Requirement: Once you have read the listing, write it all out exactly.

◆ ◆ ◆ ◆ ◆ ◆ ◆

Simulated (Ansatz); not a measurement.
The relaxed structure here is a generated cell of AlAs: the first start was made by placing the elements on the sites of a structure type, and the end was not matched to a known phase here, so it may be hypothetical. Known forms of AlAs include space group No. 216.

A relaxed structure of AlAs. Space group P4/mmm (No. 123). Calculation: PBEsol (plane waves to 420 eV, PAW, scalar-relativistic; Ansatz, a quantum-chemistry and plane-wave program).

◆ ◆ ◆ ◆ ◆ ◆ ◆

Task result:
Simulated (Ansatz); not a measurement.
The relaxed structure here is a generated cell of AlAs: the first start was made by placing the elements on the sites of a structure type, and the end was not matched to a known phase here, so it may be hypothetical. Known forms of AlAs include space group No. 216.

A relaxed structure of AlAs. Space group P4/mmm (No. 123). Calculation: PBEsol (plane waves to 420 eV, PAW, scalar-relativistic; Ansatz, a quantum-chemistry and plane-wave program).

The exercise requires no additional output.